Each line of the material below needs to be returned exactly as written.

── Information provided ──

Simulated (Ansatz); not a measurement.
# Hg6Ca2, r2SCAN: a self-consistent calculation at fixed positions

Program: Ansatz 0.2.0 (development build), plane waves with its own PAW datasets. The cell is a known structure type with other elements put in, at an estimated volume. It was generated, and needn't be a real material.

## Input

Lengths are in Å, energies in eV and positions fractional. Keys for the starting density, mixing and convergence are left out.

───

Written response
Simulated (Ansatz); not a measurement.
# Hg6Ca2, r2SCAN: a self-consistent calculation at fixed positions

Program: Ansatz 0.2.0 (development build), plane waves with its own PAW datasets. The cell is a known structure type with other elements put in, at an estimated volume. It was generated, and needn't be a real material.

## Input

Lengths are in Å, energies in eV and positions fractional. Keys for the starting density, mixing and convergence are left out.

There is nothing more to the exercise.